* _Data for review_:
______________________________

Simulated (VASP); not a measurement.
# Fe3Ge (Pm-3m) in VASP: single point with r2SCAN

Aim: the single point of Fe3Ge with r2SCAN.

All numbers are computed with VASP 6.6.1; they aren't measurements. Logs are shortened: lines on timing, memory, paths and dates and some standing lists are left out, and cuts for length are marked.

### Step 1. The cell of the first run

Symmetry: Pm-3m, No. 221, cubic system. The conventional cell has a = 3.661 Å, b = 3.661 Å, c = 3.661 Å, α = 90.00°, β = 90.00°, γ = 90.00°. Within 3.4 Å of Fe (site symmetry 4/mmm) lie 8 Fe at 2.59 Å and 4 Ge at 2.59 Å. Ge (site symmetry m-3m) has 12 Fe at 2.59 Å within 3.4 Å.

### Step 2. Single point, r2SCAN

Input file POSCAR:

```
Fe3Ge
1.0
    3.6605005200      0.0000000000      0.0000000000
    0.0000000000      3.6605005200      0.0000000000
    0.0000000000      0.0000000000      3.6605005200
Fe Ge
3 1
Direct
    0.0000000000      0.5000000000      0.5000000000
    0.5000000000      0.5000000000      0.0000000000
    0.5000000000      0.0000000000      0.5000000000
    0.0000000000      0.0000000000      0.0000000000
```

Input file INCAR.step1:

______________________________

Retype the listing from its first line onward, stopping after the line that contains "All numbers are" has been retyped in full.

* _Answer box_:
Simulated (VASP); not a measurement.
# Fe3Ge (Pm-3m) in VASP: single point with r2SCAN

Aim: the single point of Fe3Ge with r2SCAN.

All numbers are computed with VASP 6.6.1; they aren't measurements. Logs are shortened: lines on timing, memory, paths and dates and some standing lists are left out, and cuts for length are marked.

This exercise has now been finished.